Transcribe the listing below only from the line with "The cell above was" up to and including the line with "Question: Do the".

INFORMATION SUPPLIED Block Start

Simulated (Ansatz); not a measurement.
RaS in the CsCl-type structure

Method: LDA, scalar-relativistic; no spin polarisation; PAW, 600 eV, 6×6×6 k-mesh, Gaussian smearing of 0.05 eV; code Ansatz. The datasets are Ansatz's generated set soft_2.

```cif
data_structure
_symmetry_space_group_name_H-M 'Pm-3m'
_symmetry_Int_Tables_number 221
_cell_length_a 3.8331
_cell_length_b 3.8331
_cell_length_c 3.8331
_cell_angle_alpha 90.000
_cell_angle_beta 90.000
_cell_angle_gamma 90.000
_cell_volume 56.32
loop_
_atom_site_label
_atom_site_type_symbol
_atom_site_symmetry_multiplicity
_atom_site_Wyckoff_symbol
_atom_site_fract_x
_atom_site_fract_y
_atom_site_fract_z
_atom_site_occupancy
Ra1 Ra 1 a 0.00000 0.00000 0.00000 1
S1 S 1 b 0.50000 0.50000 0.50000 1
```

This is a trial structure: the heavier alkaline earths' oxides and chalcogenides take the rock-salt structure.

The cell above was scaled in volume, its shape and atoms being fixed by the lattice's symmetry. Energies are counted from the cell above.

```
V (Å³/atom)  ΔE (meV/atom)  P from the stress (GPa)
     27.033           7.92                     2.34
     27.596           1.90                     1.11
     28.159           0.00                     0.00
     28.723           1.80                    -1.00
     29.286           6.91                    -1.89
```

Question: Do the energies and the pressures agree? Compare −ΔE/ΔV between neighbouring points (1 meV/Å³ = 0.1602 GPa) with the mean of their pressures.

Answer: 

INFORMATION SUPPLIED Block End

**EXERCISE ANSWER**
The cell above was scaled in volume, its shape and atoms being fixed by the lattice's symmetry. Energies are counted from the cell above.

```
V (Å³/atom)  ΔE (meV/atom)  P from the stress (GPa)
     27.033           7.92                     2.34
     27.596           1.90                     1.11
     28.159           0.00                     0.00
     28.723           1.80                    -1.00
     29.286           6.91                    -1.89
```

Question: Do the energies and the pressures agree? Compare −ΔE/ΔV between neighbouring points (1 meV/Å³ = 0.1602 GPa) with the mean of their pressures.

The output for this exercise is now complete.